PROVIDED RECORDS:
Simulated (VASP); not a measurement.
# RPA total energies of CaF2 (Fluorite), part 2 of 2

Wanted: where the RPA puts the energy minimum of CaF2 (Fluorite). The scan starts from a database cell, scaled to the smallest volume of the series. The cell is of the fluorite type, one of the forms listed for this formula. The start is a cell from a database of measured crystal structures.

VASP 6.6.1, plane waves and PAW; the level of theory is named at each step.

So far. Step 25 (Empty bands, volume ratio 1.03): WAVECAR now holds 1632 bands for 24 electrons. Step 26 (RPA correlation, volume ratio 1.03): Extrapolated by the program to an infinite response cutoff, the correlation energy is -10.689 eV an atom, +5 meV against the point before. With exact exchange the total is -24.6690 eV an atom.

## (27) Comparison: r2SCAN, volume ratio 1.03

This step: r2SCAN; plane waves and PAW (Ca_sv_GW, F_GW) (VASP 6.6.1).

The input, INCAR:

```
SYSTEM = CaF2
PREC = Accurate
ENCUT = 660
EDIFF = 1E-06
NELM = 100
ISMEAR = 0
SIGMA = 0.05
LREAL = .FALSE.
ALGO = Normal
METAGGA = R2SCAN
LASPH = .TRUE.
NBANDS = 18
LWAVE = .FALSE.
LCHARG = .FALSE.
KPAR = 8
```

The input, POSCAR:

ASSIGNED TASK: From the first line to the last, retype the material exactly.

WRITTEN ANSWER:
Simulated (VASP); not a measurement.
# RPA total energies of CaF2 (Fluorite), part 2 of 2

Wanted: where the RPA puts the energy minimum of CaF2 (Fluorite). The scan starts from a database cell, scaled to the smallest volume of the series. The cell is of the fluorite type, one of the forms listed for this formula. The start is a cell from a database of measured crystal structures.

VASP 6.6.1, plane waves and PAW; the level of theory is named at each step.

So far. Step 25 (Empty bands, volume ratio 1.03): WAVECAR now holds 1632 bands for 24 electrons. Step 26 (RPA correlation, volume ratio 1.03): Extrapolated by the program to an infinite response cutoff, the correlation energy is -10.689 eV an atom, +5 meV against the point before. With exact exchange the total is -24.6690 eV an atom.

## (27) Comparison: r2SCAN, volume ratio 1.03

This step: r2SCAN; plane waves and PAW (Ca_sv_GW, F_GW) (VASP 6.6.1).

The input, INCAR:

```
SYSTEM = CaF2
PREC = Accurate
ENCUT = 660
EDIFF = 1E-06
NELM = 100
ISMEAR = 0
SIGMA = 0.05
LREAL = .FALSE.
ALGO = Normal
METAGGA = R2SCAN
LASPH = .TRUE.
NBANDS = 18
LWAVE = .FALSE.
LCHARG = .FALSE.
KPAR = 8
```

The input, POSCAR:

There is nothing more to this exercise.